Exercise:
Starting at the top of the data and ending with the line that holds "[Logs are printed", transcribe each line exactly; include both ends.

Supplied material START
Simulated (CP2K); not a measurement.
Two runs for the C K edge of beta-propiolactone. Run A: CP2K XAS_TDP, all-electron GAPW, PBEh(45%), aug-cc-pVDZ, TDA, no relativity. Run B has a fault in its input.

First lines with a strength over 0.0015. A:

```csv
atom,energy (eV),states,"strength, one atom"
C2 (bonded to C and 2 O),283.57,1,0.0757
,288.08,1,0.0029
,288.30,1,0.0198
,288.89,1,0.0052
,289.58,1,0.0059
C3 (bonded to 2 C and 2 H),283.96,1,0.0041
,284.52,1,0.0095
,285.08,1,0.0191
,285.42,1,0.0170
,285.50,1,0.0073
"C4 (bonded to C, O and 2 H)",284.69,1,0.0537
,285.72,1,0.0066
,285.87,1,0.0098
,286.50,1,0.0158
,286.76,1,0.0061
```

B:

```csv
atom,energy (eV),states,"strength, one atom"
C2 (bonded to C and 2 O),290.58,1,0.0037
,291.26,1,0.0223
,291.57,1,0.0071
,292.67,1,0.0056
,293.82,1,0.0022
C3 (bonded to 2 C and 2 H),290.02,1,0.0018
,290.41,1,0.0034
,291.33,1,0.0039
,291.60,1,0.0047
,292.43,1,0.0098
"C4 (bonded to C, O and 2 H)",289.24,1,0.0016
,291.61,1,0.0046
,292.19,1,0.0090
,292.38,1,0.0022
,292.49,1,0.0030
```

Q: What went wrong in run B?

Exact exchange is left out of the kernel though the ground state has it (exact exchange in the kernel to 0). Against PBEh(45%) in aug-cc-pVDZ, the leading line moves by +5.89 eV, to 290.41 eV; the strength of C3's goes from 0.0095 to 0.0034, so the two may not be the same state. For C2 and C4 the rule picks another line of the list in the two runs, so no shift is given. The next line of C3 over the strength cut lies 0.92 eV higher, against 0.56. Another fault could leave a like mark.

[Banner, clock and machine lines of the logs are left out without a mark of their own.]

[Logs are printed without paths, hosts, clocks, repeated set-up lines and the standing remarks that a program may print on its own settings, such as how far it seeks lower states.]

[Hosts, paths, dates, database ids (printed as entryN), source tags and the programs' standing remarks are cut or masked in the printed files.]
Supplied material END

Written reply:
Simulated (CP2K); not a measurement.
Two runs for the C K edge of beta-propiolactone. Run A: CP2K XAS_TDP, all-electron GAPW, PBEh(45%), aug-cc-pVDZ, TDA, no relativity. Run B has a fault in its input.

First lines with a strength over 0.0015. A:

```csv
atom,energy (eV),states,"strength, one atom"
C2 (bonded to C and 2 O),283.57,1,0.0757
,288.08,1,0.0029
,288.30,1,0.0198
,288.89,1,0.0052
,289.58,1,0.0059
C3 (bonded to 2 C and 2 H),283.96,1,0.0041
,284.52,1,0.0095
,285.08,1,0.0191
,285.42,1,0.0170
,285.50,1,0.0073
"C4 (bonded to C, O and 2 H)",284.69,1,0.0537
,285.72,1,0.0066
,285.87,1,0.0098
,286.50,1,0.0158
,286.76,1,0.0061
```

B:

```csv
atom,energy (eV),states,"strength, one atom"
C2 (bonded to C and 2 O),290.58,1,0.0037
,291.26,1,0.0223
,291.57,1,0.0071
,292.67,1,0.0056
,293.82,1,0.0022
C3 (bonded to 2 C and 2 H),290.02,1,0.0018
,290.41,1,0.0034
,291.33,1,0.0039
,291.60,1,0.0047
,292.43,1,0.0098
"C4 (bonded to C, O and 2 H)",289.24,1,0.0016
,291.61,1,0.0046
,292.19,1,0.0090
,292.38,1,0.0022
,292.49,1,0.0030
```

Q: What went wrong in run B?

Exact exchange is left out of the kernel though the ground state has it (exact exchange in the kernel to 0). Against PBEh(45%) in aug-cc-pVDZ, the leading line moves by +5.89 eV, to 290.41 eV; the strength of C3's goes from 0.0095 to 0.0034, so the two may not be the same state. For C2 and C4 the rule picks another line of the list in the two runs, so no shift is given. The next line of C3 over the strength cut lies 0.92 eV higher, against 0.56. Another fault could leave a like mark.

[Banner, clock and machine lines of the logs are left out without a mark of their own.]

[Logs are printed without paths, hosts, clocks, repeated set-up lines and the standing remarks that a program may print on its own settings, such as how far it seeks lower states.]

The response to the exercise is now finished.